> [Source data]:
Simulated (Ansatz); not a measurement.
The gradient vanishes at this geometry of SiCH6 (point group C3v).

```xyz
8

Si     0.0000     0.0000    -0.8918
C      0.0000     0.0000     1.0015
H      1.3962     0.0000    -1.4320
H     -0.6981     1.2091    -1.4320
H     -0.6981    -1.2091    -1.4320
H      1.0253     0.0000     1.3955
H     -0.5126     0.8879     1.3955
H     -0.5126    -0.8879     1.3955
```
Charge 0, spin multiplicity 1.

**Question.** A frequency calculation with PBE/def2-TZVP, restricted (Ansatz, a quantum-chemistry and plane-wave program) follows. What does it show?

> [Action item]: Could you copy out all of the records above exactly?

> [Exercise output]:
Simulated (Ansatz); not a measurement.
The gradient vanishes at this geometry of SiCH6 (point group C3v).

```xyz
8

Si     0.0000     0.0000    -0.8918
C      0.0000     0.0000     1.0015
H      1.3962     0.0000    -1.4320
H     -0.6981     1.2091    -1.4320
H     -0.6981    -1.2091    -1.4320
H      1.0253     0.0000     1.3955
H     -0.5126     0.8879     1.3955
H     -0.5126    -0.8879     1.3955
```
Charge 0, spin multiplicity 1.

**Question.** A frequency calculation with PBE/def2-TZVP, restricted (Ansatz, a quantum-chemistry and plane-wave program) follows. What does it show?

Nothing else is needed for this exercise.